------ Data for review

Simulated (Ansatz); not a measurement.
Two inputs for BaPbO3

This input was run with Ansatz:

------------

Assigned task: What is wanted is every line from the first line of the entries through the line that contains "Two inputs for BaPbO3", given again exactly.

Problem solution:
Simulated (Ansatz); not a measurement.
Two inputs for BaPbO3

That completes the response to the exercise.